### Assigned task
Copy out every entry, keeping each character the same.

### Supplied entries
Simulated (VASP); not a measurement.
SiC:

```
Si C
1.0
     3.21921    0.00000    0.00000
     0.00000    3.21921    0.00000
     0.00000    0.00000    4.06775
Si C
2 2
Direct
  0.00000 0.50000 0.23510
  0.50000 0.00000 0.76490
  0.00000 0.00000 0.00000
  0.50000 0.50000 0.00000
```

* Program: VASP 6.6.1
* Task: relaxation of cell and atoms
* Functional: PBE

### Response area
Simulated (VASP); not a measurement.
SiC:

```
Si C
1.0
     3.21921    0.00000    0.00000
     0.00000    3.21921    0.00000
     0.00000    0.00000    4.06775
Si C
2 2
Direct
  0.00000 0.50000 0.23510
  0.50000 0.00000 0.76490
  0.00000 0.00000 0.00000
  0.50000 0.50000 0.00000
```

* Program: VASP 6.6.1
* Task: relaxation of cell and atoms
* Functional: PBE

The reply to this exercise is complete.